Entries shown:
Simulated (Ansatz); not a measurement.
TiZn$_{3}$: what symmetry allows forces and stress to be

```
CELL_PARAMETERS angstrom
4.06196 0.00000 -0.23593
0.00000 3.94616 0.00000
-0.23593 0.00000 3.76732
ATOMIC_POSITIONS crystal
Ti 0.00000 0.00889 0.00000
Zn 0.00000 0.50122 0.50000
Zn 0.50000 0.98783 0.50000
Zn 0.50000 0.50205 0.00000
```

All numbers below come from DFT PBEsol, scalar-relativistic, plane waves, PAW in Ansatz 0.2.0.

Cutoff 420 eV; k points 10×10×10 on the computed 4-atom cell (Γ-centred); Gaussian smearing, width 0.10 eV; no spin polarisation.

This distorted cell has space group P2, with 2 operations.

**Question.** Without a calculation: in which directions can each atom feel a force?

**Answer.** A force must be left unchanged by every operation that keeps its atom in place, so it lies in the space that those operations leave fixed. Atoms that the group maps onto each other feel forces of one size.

Action item: Exactly as given, restate all the lines above.

Problem solution:
Simulated (Ansatz); not a measurement.
TiZn$_{3}$: what symmetry allows forces and stress to be

```
CELL_PARAMETERS angstrom
4.06196 0.00000 -0.23593
0.00000 3.94616 0.00000
-0.23593 0.00000 3.76732
ATOMIC_POSITIONS crystal
Ti 0.00000 0.00889 0.00000
Zn 0.00000 0.50122 0.50000
Zn 0.50000 0.98783 0.50000
Zn 0.50000 0.50205 0.00000
```

All numbers below come from DFT PBEsol, scalar-relativistic, plane waves, PAW in Ansatz 0.2.0.

Cutoff 420 eV; k points 10×10×10 on the computed 4-atom cell (Γ-centred); Gaussian smearing, width 0.10 eV; no spin polarisation.

This distorted cell has space group P2, with 2 operations.

**Question.** Without a calculation: in which directions can each atom feel a force?

**Answer.** A force must be left unchanged by every operation that keeps its atom in place, so it lies in the space that those operations leave fixed. Atoms that the group maps onto each other feel forces of one size.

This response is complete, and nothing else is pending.